» **WORK TASK**: Retype exactly the lines below, beginning with the first and ending with the line where "Second run. The" appears.

» **RAW DATA**:
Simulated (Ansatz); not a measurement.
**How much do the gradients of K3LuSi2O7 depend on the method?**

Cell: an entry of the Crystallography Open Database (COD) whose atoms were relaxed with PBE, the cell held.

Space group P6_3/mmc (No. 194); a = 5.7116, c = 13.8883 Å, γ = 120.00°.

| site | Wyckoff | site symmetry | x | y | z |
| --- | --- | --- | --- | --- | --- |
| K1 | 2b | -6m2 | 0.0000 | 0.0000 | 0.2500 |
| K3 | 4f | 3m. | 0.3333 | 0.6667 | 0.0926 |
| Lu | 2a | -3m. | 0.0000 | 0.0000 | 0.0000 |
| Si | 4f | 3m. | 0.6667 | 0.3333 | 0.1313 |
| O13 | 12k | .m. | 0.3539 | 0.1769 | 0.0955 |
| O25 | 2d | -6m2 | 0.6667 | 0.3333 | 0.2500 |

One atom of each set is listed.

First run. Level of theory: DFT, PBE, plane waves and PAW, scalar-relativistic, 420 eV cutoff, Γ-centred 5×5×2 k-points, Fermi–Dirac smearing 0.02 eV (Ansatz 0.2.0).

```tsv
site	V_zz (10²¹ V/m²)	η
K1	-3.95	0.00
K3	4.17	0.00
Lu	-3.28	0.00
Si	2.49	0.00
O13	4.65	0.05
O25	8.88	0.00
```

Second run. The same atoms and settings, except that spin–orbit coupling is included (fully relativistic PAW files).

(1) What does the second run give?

» **RESPONSE**:
Simulated (Ansatz); not a measurement.
**How much do the gradients of K3LuSi2O7 depend on the method?**

Cell: an entry of the Crystallography Open Database (COD) whose atoms were relaxed with PBE, the cell held.

Space group P6_3/mmc (No. 194); a = 5.7116, c = 13.8883 Å, γ = 120.00°.

| site | Wyckoff | site symmetry | x | y | z |
| --- | --- | --- | --- | --- | --- |
| K1 | 2b | -6m2 | 0.0000 | 0.0000 | 0.2500 |
| K3 | 4f | 3m. | 0.3333 | 0.6667 | 0.0926 |
| Lu | 2a | -3m. | 0.0000 | 0.0000 | 0.0000 |
| Si | 4f | 3m. | 0.6667 | 0.3333 | 0.1313 |
| O13 | 12k | .m. | 0.3539 | 0.1769 | 0.0955 |
| O25 | 2d | -6m2 | 0.6667 | 0.3333 | 0.2500 |

One atom of each set is listed.

First run. Level of theory: DFT, PBE, plane waves and PAW, scalar-relativistic, 420 eV cutoff, Γ-centred 5×5×2 k-points, Fermi–Dirac smearing 0.02 eV (Ansatz 0.2.0).

```tsv
site	V_zz (10²¹ V/m²)	η
K1	-3.95	0.00
K3	4.17	0.00
Lu	-3.28	0.00
Si	2.49	0.00
O13	4.65	0.05
O25	8.88	0.00
```

Second run. The same atoms and settings, except that spin–orbit coupling is included (fully relativistic PAW files).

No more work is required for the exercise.